━━━ Material provided
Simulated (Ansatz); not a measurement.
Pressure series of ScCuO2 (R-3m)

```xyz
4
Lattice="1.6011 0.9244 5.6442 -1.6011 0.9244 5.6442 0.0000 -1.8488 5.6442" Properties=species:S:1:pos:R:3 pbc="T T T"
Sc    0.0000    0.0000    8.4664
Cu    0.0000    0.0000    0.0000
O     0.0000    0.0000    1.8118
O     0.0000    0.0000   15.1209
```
━━━━━━

● **Assigned task**: Restate the records above exactly.

● **Exercise output**:
Simulated (Ansatz); not a measurement.
Pressure series of ScCuO2 (R-3m)

```xyz
4
Lattice="1.6011 0.9244 5.6442 -1.6011 0.9244 5.6442 0.0000 -1.8488 5.6442" Properties=species:S:1:pos:R:3 pbc="T T T"
Sc    0.0000    0.0000    8.4664
Cu    0.0000    0.0000    0.0000
O     0.0000    0.0000    1.8118
O     0.0000    0.0000   15.1209
```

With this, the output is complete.